Two lines below mark the span: the one containing "0.0000 | 0.0000 |" and the one containing "Solution. Point group". Set down both, plus every line between, exactly as they stand, and nothing else.

^^^^^^^^^^^^^^^^

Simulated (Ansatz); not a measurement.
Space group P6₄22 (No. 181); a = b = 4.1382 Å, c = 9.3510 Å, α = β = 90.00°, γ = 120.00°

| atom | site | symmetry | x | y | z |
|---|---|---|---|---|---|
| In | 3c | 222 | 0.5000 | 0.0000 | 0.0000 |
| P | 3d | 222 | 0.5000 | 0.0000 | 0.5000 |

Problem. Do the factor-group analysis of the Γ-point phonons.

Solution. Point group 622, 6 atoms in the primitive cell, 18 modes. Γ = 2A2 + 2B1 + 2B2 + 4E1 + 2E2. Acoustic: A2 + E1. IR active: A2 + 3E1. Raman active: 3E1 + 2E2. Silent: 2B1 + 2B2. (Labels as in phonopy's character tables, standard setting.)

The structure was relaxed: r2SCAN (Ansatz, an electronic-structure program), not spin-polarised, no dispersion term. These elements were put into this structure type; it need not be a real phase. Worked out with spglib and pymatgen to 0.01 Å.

^^^^^^^^^^^^^^^^

WORKED SOLUTION —
| In | 3c | 222 | 0.5000 | 0.0000 | 0.0000 |
| P | 3d | 222 | 0.5000 | 0.0000 | 0.5000 |

Problem. Do the factor-group analysis of the Γ-point phonons.

Solution. Point group 622, 6 atoms in the primitive cell, 18 modes. Γ = 2A2 + 2B1 + 2B2 + 4E1 + 2E2. Acoustic: A2 + E1. IR active: A2 + 3E1. Raman active: 3E1 + 2E2. Silent: 2B1 + 2B2. (Labels as in phonopy's character tables, standard setting.)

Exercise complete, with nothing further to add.